→ **Brief**
Exactly the lines from the opening of the records through the line containing "(2) Estimate the band gap on the k mesh." should be copied, with both included.

→ **Data records**
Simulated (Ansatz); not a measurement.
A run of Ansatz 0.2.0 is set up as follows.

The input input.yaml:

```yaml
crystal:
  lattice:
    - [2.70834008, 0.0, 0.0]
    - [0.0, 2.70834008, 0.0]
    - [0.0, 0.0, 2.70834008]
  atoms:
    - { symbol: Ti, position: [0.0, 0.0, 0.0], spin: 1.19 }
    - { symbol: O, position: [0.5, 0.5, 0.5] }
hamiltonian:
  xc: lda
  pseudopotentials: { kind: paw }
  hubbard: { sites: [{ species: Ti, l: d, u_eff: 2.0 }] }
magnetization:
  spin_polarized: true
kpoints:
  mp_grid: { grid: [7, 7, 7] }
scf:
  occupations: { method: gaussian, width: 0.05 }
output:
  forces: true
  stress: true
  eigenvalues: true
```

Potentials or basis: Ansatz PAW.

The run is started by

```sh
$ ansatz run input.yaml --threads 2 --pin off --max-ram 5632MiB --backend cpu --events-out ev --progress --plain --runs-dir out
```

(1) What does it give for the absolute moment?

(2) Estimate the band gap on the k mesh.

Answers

→ **Task response**
Simulated (Ansatz); not a measurement.
A run of Ansatz 0.2.0 is set up as follows.

The input input.yaml:

```yaml
crystal:
  lattice:
    - [2.70834008, 0.0, 0.0]
    - [0.0, 2.70834008, 0.0]
    - [0.0, 0.0, 2.70834008]
  atoms:
    - { symbol: Ti, position: [0.0, 0.0, 0.0], spin: 1.19 }
    - { symbol: O, position: [0.5, 0.5, 0.5] }
hamiltonian:
  xc: lda
  pseudopotentials: { kind: paw }
  hubbard: { sites: [{ species: Ti, l: d, u_eff: 2.0 }] }
magnetization:
  spin_polarized: true
kpoints:
  mp_grid: { grid: [7, 7, 7] }
scf:
  occupations: { method: gaussian, width: 0.05 }
output:
  forces: true
  stress: true
  eigenvalues: true
```

Potentials or basis: Ansatz PAW.

The run is started by

```sh
$ ansatz run input.yaml --threads 2 --pin off --max-ram 5632MiB --backend cpu --events-out ev --progress --plain --runs-dir out
```

(1) What does it give for the absolute moment?

(2) Estimate the band gap on the k mesh.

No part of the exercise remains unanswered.